- [REQUIREMENT]: Repeat only the lines below from the one containing "The calculation used" through the one containing "What changed between the two?", inclusive, exactly as written.

========================================
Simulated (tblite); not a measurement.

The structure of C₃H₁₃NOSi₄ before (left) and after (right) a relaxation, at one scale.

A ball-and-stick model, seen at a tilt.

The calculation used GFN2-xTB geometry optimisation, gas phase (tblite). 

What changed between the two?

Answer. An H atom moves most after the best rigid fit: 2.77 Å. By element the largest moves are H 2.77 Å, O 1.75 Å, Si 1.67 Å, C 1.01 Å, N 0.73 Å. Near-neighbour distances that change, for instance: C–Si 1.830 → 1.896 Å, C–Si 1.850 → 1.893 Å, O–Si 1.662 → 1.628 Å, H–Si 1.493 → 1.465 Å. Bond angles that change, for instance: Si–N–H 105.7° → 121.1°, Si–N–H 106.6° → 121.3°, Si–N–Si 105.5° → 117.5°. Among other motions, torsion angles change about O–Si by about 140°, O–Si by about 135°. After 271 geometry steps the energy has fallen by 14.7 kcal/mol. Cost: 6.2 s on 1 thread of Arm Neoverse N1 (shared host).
========================================

- [ANSWER SPACE]:
The calculation used GFN2-xTB geometry optimisation, gas phase (tblite). 

What changed between the two?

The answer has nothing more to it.